* Required action: Reproduce the records below exactly as they are written.

* Data extracts:
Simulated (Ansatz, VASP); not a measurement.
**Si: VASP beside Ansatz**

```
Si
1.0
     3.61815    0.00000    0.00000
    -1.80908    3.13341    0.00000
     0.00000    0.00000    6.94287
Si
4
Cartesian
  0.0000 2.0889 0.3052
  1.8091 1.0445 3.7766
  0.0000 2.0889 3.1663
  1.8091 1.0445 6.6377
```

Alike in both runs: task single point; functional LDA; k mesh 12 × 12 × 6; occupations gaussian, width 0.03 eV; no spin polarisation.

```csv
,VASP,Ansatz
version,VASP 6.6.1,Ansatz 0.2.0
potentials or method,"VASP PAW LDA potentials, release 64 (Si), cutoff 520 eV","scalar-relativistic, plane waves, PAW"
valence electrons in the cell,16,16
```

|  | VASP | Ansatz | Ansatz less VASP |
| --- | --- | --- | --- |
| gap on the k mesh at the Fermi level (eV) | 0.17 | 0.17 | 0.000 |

* Answer box:
Simulated (Ansatz, VASP); not a measurement.
**Si: VASP beside Ansatz**

```
Si
1.0
     3.61815    0.00000    0.00000
    -1.80908    3.13341    0.00000
     0.00000    0.00000    6.94287
Si
4
Cartesian
  0.0000 2.0889 0.3052
  1.8091 1.0445 3.7766
  0.0000 2.0889 3.1663
  1.8091 1.0445 6.6377
```

Alike in both runs: task single point; functional LDA; k mesh 12 × 12 × 6; occupations gaussian, width 0.03 eV; no spin polarisation.

```csv
,VASP,Ansatz
version,VASP 6.6.1,Ansatz 0.2.0
potentials or method,"VASP PAW LDA potentials, release 64 (Si), cutoff 520 eV","scalar-relativistic, plane waves, PAW"
valence electrons in the cell,16,16
```

|  | VASP | Ansatz | Ansatz less VASP |
| --- | --- | --- | --- |
| gap on the k mesh at the Fermi level (eV) | 0.17 | 0.17 | 0.000 |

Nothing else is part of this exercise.